Requirement:
Everything from the top of the data below through the line with "## Step 1: The structure" should be duplicated exactly, and nothing past it.

Information:
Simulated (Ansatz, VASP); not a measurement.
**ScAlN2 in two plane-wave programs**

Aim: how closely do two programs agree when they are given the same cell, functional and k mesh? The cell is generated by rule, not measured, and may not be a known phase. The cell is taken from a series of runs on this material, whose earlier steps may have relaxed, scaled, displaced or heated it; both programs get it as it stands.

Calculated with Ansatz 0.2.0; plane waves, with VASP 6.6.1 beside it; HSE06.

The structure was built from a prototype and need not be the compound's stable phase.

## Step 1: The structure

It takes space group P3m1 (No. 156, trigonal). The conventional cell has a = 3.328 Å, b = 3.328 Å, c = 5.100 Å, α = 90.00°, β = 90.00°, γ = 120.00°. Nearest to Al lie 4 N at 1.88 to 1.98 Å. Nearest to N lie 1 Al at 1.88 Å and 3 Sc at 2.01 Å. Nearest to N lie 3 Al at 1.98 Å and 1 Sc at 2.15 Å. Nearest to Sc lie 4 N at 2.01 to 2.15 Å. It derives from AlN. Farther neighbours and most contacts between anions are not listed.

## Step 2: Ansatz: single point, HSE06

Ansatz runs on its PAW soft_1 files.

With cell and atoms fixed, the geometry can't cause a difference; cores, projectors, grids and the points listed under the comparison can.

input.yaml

Written answer:
Simulated (Ansatz, VASP); not a measurement.
**ScAlN2 in two plane-wave programs**

Aim: how closely do two programs agree when they are given the same cell, functional and k mesh? The cell is generated by rule, not measured, and may not be a known phase. The cell is taken from a series of runs on this material, whose earlier steps may have relaxed, scaled, displaced or heated it; both programs get it as it stands.

Calculated with Ansatz 0.2.0; plane waves, with VASP 6.6.1 beside it; HSE06.

The structure was built from a prototype and need not be the compound's stable phase.

## Step 1: The structure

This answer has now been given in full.